** Dataset entries follows **

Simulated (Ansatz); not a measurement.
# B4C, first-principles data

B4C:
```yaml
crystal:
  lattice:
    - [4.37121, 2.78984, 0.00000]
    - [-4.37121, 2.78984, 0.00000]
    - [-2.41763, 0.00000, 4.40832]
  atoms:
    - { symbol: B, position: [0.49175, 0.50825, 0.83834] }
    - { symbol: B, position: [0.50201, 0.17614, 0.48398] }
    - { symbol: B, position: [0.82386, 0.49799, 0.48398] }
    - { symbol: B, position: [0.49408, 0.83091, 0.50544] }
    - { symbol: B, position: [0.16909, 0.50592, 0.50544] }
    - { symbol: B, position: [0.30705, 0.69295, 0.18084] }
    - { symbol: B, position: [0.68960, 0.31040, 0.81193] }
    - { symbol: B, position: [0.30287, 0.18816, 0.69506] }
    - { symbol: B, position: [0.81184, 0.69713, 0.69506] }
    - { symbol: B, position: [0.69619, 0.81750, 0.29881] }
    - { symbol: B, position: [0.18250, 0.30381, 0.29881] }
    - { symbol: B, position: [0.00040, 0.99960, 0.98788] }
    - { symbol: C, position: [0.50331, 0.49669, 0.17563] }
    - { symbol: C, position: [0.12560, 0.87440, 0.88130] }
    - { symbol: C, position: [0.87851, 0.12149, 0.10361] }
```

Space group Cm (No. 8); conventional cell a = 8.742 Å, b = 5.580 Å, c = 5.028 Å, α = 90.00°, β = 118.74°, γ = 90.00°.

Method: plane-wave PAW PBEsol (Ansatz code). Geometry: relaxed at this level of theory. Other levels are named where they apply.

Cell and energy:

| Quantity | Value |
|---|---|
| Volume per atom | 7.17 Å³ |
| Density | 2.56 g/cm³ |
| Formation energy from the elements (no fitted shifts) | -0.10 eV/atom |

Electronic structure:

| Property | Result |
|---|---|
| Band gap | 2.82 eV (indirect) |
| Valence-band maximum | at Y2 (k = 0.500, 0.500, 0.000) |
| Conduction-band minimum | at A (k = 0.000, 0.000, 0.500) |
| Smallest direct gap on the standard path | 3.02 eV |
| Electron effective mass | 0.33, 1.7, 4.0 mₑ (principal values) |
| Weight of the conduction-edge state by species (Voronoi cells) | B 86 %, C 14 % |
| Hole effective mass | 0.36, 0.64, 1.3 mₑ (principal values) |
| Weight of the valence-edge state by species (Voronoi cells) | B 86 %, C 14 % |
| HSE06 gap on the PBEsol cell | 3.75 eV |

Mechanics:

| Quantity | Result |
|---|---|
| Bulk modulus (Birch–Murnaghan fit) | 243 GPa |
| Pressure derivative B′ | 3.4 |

** End of Dataset entries **

Would you quote everything above from the line containing "2.56 g/cm³ |" down to the line containing "0.500, 0.000) |"? Include both of those lines and nothing else.

Written solution:
| Density | 2.56 g/cm³ |
| Formation energy from the elements (no fitted shifts) | -0.10 eV/atom |

Electronic structure:

| Property | Result |
|---|---|
| Band gap | 2.82 eV (indirect) |
| Valence-band maximum | at Y2 (k = 0.500, 0.500, 0.000) |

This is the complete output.